[Required action]: Set down again exactly the lines of the listing below that fall between the line holding "- k mesh: 9 × 9 × 4" and the line holding "Over 7 steps", inclusive.

***

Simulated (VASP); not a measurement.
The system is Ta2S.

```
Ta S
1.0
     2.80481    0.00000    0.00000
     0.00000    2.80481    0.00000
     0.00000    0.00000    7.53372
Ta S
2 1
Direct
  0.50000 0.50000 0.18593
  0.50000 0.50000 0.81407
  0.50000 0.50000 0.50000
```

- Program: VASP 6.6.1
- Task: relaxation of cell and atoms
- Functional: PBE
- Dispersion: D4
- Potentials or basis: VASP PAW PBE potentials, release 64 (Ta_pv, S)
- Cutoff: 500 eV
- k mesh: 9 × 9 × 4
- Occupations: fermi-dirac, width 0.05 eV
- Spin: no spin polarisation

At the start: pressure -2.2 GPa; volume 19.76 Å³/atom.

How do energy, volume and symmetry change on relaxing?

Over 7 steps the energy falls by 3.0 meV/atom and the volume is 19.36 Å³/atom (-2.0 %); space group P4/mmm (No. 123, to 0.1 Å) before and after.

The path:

***

[Answer area]:
- k mesh: 9 × 9 × 4
- Occupations: fermi-dirac, width 0.05 eV
- Spin: no spin polarisation

At the start: pressure -2.2 GPa; volume 19.76 Å³/atom.

How do energy, volume and symmetry change on relaxing?

Over 7 steps the energy falls by 3.0 meV/atom and the volume is 19.36 Å³/atom (-2.0 %); space group P4/mmm (No. 123, to 0.1 Å) before and after.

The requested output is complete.